Start of Block

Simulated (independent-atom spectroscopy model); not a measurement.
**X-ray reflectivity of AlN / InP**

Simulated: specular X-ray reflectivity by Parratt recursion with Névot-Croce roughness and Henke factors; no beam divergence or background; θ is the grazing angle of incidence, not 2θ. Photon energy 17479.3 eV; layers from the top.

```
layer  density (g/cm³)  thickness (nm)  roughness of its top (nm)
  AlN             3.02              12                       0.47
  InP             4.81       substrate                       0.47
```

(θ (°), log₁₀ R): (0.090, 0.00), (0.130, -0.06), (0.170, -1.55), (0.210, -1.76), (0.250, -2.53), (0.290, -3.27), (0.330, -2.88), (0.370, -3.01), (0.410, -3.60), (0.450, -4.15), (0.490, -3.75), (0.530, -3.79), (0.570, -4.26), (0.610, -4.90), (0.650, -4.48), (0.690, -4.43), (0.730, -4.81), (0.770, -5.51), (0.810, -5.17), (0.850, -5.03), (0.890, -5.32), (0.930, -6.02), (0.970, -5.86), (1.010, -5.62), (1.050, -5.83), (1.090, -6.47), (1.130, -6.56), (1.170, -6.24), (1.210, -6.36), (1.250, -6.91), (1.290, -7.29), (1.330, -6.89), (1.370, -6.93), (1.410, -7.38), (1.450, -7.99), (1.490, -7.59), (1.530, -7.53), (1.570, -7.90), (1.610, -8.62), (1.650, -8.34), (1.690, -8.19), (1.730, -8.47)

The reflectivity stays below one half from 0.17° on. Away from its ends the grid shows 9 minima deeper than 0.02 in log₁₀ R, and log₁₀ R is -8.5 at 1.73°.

End of Block

Task item =>
Please print verbatim each line from the first line of the entries above to the line that contains "(θ (°), log₁₀", inclusive, and nothing more.

Written response =>
Simulated (independent-atom spectroscopy model); not a measurement.
**X-ray reflectivity of AlN / InP**

Simulated: specular X-ray reflectivity by Parratt recursion with Névot-Croce roughness and Henke factors; no beam divergence or background; θ is the grazing angle of incidence, not 2θ. Photon energy 17479.3 eV; layers from the top.

```
layer  density (g/cm³)  thickness (nm)  roughness of its top (nm)
  AlN             3.02              12                       0.47
  InP             4.81       substrate                       0.47
```

(θ (°), log₁₀ R): (0.090, 0.00), (0.130, -0.06), (0.170, -1.55), (0.210, -1.76), (0.250, -2.53), (0.290, -3.27), (0.330, -2.88), (0.370, -3.01), (0.410, -3.60), (0.450, -4.15), (0.490, -3.75), (0.530, -3.79), (0.570, -4.26), (0.610, -4.90), (0.650, -4.48), (0.690, -4.43), (0.730, -4.81), (0.770, -5.51), (0.810, -5.17), (0.850, -5.03), (0.890, -5.32), (0.930, -6.02), (0.970, -5.86), (1.010, -5.62), (1.050, -5.83), (1.090, -6.47), (1.130, -6.56), (1.170, -6.24), (1.210, -6.36), (1.250, -6.91), (1.290, -7.29), (1.330, -6.89), (1.370, -6.93), (1.410, -7.38), (1.450, -7.99), (1.490, -7.59), (1.530, -7.53), (1.570, -7.90), (1.610, -8.62), (1.650, -8.34), (1.690, -8.19), (1.730, -8.47)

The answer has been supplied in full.